#### [Source material]
------------
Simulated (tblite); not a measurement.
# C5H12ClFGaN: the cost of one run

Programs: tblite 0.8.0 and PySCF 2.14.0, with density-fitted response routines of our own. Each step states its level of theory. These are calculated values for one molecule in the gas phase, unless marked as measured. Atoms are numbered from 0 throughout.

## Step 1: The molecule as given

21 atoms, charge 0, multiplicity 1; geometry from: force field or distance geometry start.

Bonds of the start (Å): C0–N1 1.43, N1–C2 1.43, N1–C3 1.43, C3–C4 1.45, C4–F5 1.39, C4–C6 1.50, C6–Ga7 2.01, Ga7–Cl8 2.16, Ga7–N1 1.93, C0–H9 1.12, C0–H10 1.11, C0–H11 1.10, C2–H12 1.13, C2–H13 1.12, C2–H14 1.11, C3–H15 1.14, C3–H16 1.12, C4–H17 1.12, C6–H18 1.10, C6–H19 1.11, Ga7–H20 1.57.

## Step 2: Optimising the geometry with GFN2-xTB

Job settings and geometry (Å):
------------

#### [Activity]
Copy out each line of the data above, exactly, if it lies between the line holding "Bonds of the" and the line holding "## Step 2: Optimising", inclusive; copy no other line.

#### [Written reply]
Bonds of the start (Å): C0–N1 1.43, N1–C2 1.43, N1–C3 1.43, C3–C4 1.45, C4–F5 1.39, C4–C6 1.50, C6–Ga7 2.01, Ga7–Cl8 2.16, Ga7–N1 1.93, C0–H9 1.12, C0–H10 1.11, C0–H11 1.10, C2–H12 1.13, C2–H13 1.12, C2–H14 1.11, C3–H15 1.14, C3–H16 1.12, C4–H17 1.12, C6–H18 1.10, C6–H19 1.11, Ga7–H20 1.57.

## Step 2: Optimising the geometry with GFN2-xTB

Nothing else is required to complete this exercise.